Exercise
Please return, with no alterations, the lines below from the very first through the one that contains "eV | -0.03 eV |".

Extracted entries
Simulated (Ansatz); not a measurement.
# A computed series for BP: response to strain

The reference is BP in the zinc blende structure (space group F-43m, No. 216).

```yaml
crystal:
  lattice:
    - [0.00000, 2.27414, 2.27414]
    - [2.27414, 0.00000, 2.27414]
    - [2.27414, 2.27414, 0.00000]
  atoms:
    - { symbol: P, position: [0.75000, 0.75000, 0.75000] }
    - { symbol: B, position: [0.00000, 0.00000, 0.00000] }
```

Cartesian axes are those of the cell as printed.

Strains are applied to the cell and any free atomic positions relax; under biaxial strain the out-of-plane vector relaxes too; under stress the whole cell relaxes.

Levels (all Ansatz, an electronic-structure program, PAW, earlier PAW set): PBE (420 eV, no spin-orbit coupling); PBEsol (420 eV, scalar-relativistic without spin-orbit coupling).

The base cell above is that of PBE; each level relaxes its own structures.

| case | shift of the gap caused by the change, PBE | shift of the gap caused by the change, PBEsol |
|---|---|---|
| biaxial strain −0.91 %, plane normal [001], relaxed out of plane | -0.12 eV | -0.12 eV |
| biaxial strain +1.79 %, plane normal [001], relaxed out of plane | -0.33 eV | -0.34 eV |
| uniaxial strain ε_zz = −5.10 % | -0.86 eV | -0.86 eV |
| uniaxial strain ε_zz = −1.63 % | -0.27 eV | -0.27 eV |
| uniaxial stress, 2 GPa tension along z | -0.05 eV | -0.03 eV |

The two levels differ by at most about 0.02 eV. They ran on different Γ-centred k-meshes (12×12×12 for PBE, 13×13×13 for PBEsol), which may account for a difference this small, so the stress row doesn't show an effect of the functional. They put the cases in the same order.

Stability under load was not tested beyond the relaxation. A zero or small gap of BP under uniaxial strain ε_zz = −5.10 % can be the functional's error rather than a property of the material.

Answer space
Simulated (Ansatz); not a measurement.
# A computed series for BP: response to strain

The reference is BP in the zinc blende structure (space group F-43m, No. 216).

```yaml
crystal:
  lattice:
    - [0.00000, 2.27414, 2.27414]
    - [2.27414, 0.00000, 2.27414]
    - [2.27414, 2.27414, 0.00000]
  atoms:
    - { symbol: P, position: [0.75000, 0.75000, 0.75000] }
    - { symbol: B, position: [0.00000, 0.00000, 0.00000] }
```

Cartesian axes are those of the cell as printed.

Strains are applied to the cell and any free atomic positions relax; under biaxial strain the out-of-plane vector relaxes too; under stress the whole cell relaxes.

Levels (all Ansatz, an electronic-structure program, PAW, earlier PAW set): PBE (420 eV, no spin-orbit coupling); PBEsol (420 eV, scalar-relativistic without spin-orbit coupling).

The base cell above is that of PBE; each level relaxes its own structures.

| case | shift of the gap caused by the change, PBE | shift of the gap caused by the change, PBEsol |
|---|---|---|
| biaxial strain −0.91 %, plane normal [001], relaxed out of plane | -0.12 eV | -0.12 eV |
| biaxial strain +1.79 %, plane normal [001], relaxed out of plane | -0.33 eV | -0.34 eV |
| uniaxial strain ε_zz = −5.10 % | -0.86 eV | -0.86 eV |
| uniaxial strain ε_zz = −1.63 % | -0.27 eV | -0.27 eV |
| uniaxial stress, 2 GPa tension along z | -0.05 eV | -0.03 eV |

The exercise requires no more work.